**INFORMATION**
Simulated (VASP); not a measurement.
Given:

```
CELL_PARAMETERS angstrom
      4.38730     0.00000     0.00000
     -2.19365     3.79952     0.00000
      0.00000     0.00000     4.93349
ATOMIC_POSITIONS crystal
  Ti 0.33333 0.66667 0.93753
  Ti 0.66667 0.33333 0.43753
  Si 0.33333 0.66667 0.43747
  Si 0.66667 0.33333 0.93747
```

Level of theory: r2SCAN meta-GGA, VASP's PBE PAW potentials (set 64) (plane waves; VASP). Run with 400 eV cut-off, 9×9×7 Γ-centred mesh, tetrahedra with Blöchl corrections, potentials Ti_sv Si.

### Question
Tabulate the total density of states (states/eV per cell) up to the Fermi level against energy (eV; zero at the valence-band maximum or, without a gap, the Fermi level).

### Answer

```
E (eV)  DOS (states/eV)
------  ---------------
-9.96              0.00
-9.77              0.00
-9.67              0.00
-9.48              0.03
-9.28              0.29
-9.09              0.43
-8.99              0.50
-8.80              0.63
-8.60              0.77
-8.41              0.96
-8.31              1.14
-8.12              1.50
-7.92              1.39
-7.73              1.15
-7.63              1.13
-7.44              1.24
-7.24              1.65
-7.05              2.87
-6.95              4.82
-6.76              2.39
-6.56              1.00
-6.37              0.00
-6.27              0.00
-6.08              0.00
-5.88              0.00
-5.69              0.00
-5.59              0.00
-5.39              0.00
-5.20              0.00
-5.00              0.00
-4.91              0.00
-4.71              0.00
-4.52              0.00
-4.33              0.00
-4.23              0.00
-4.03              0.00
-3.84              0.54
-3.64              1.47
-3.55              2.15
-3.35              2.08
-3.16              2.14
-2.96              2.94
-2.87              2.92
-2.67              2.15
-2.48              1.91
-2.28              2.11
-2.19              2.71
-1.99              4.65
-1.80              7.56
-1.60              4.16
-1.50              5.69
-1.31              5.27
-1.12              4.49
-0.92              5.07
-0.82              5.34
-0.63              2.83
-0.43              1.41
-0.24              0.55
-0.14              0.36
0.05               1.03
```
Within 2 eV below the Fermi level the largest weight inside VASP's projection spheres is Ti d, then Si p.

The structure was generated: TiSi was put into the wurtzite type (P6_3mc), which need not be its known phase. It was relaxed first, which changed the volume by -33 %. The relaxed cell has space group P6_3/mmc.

**WORK INSTRUCTION**
Up to and including the line with "Within 2 eV", repeat the data exactly, starting from its first line; nothing else belongs in the response.

**WRITTEN SOLUTION**
Simulated (VASP); not a measurement.
Given:

```
CELL_PARAMETERS angstrom
      4.38730     0.00000     0.00000
     -2.19365     3.79952     0.00000
      0.00000     0.00000     4.93349
ATOMIC_POSITIONS crystal
  Ti 0.33333 0.66667 0.93753
  Ti 0.66667 0.33333 0.43753
  Si 0.33333 0.66667 0.43747
  Si 0.66667 0.33333 0.93747
```

Level of theory: r2SCAN meta-GGA, VASP's PBE PAW potentials (set 64) (plane waves; VASP). Run with 400 eV cut-off, 9×9×7 Γ-centred mesh, tetrahedra with Blöchl corrections, potentials Ti_sv Si.

### Question
Tabulate the total density of states (states/eV per cell) up to the Fermi level against energy (eV; zero at the valence-band maximum or, without a gap, the Fermi level).

### Answer

```
E (eV)  DOS (states/eV)
------  ---------------
-9.96              0.00
-9.77              0.00
-9.67              0.00
-9.48              0.03
-9.28              0.29
-9.09              0.43
-8.99              0.50
-8.80              0.63
-8.60              0.77
-8.41              0.96
-8.31              1.14
-8.12              1.50
-7.92              1.39
-7.73              1.15
-7.63              1.13
-7.44              1.24
-7.24              1.65
-7.05              2.87
-6.95              4.82
-6.76              2.39
-6.56              1.00
-6.37              0.00
-6.27              0.00
-6.08              0.00
-5.88              0.00
-5.69              0.00
-5.59              0.00
-5.39              0.00
-5.20              0.00
-5.00              0.00
-4.91              0.00
-4.71              0.00
-4.52              0.00
-4.33              0.00
-4.23              0.00
-4.03              0.00
-3.84              0.54
-3.64              1.47
-3.55              2.15
-3.35              2.08
-3.16              2.14
-2.96              2.94
-2.87              2.92
-2.67              2.15
-2.48              1.91
-2.28              2.11
-2.19              2.71
-1.99              4.65
-1.80              7.56
-1.60              4.16
-1.50              5.69
-1.31              5.27
-1.12              4.49
-0.92              5.07
-0.82              5.34
-0.63              2.83
-0.43              1.41
-0.24              0.55
-0.14              0.36
0.05               1.03
```
Within 2 eV below the Fermi level the largest weight inside VASP's projection spheres is Ti d, then Si p.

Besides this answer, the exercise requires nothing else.